Records shown
<<<<
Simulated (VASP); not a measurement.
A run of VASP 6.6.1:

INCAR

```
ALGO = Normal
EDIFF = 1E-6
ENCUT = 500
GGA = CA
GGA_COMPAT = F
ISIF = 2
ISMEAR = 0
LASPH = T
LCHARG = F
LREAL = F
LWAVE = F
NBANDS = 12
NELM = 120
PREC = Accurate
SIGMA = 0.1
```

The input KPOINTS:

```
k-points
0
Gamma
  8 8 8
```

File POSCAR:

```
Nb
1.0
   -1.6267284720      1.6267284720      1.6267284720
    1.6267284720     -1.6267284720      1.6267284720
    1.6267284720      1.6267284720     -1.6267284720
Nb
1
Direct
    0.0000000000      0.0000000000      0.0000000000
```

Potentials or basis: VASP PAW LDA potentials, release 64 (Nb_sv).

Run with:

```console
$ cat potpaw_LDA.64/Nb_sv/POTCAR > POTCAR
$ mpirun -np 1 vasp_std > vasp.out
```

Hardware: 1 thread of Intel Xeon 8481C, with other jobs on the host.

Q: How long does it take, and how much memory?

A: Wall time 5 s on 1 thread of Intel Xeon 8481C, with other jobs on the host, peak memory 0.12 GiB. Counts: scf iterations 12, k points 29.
>>>>

Exercise
Starting with the first line above and ending with the line that holds "Q: How long", restate each line word for word and add nothing else.

Answer box
Simulated (VASP); not a measurement.
A run of VASP 6.6.1:

INCAR

```
ALGO = Normal
EDIFF = 1E-6
ENCUT = 500
GGA = CA
GGA_COMPAT = F
ISIF = 2
ISMEAR = 0
LASPH = T
LCHARG = F
LREAL = F
LWAVE = F
NBANDS = 12
NELM = 120
PREC = Accurate
SIGMA = 0.1
```

The input KPOINTS:

```
k-points
0
Gamma
  8 8 8
```

File POSCAR:

```
Nb
1.0
   -1.6267284720      1.6267284720      1.6267284720
    1.6267284720     -1.6267284720      1.6267284720
    1.6267284720      1.6267284720     -1.6267284720
Nb
1
Direct
    0.0000000000      0.0000000000      0.0000000000
```

Potentials or basis: VASP PAW LDA potentials, release 64 (Nb_sv).

Run with:

```console
$ cat potpaw_LDA.64/Nb_sv/POTCAR > POTCAR
$ mpirun -np 1 vasp_std > vasp.out
```

Hardware: 1 thread of Intel Xeon 8481C, with other jobs on the host.

Q: How long does it take, and how much memory?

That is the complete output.